**EXTRACTED DATA**
Segment Open

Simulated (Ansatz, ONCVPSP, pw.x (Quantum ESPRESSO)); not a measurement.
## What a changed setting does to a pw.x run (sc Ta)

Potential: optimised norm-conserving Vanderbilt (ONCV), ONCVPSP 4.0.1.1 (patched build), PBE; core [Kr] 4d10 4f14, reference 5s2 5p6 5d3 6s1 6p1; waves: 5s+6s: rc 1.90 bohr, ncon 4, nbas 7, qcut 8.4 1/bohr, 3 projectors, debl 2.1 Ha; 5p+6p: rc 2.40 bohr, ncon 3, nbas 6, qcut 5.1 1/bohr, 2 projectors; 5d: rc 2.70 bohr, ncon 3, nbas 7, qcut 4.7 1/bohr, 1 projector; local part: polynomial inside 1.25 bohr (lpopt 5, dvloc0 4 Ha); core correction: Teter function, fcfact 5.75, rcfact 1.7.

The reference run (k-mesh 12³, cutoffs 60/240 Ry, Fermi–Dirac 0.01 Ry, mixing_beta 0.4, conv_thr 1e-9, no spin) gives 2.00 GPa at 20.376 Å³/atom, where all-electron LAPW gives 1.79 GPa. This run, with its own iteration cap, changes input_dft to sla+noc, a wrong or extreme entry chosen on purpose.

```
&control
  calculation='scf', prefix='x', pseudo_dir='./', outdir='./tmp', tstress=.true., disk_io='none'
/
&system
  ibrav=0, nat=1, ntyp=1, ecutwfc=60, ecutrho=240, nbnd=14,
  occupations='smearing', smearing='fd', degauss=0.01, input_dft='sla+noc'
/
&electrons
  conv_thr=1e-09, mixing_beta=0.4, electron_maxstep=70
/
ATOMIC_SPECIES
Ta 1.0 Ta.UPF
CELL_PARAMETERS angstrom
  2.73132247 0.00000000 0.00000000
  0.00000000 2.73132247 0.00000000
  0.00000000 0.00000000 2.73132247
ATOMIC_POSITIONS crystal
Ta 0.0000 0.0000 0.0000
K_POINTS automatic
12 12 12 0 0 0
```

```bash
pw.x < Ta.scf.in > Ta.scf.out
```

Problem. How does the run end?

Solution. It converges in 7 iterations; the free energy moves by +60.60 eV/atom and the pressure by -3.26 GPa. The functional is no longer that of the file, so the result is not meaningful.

Segment Closed

Repeat verbatim the opening run of entries, ending with the line that contains "Potential: optimised norm-conserving".

Simulated (Ansatz, ONCVPSP, pw.x (Quantum ESPRESSO)); not a measurement.
## What a changed setting does to a pw.x run (sc Ta)

Potential: optimised norm-conserving Vanderbilt (ONCV), ONCVPSP 4.0.1.1 (patched build), PBE; core [Kr] 4d10 4f14, reference 5s2 5p6 5d3 6s1 6p1; waves: 5s+6s: rc 1.90 bohr, ncon 4, nbas 7, qcut 8.4 1/bohr, 3 projectors, debl 2.1 Ha; 5p+6p: rc 2.40 bohr, ncon 3, nbas 6, qcut 5.1 1/bohr, 2 projectors; 5d: rc 2.70 bohr, ncon 3, nbas 7, qcut 4.7 1/bohr, 1 projector; local part: polynomial inside 1.25 bohr (lpopt 5, dvloc0 4 Ha); core correction: Teter function, fcfact 5.75, rcfact 1.7.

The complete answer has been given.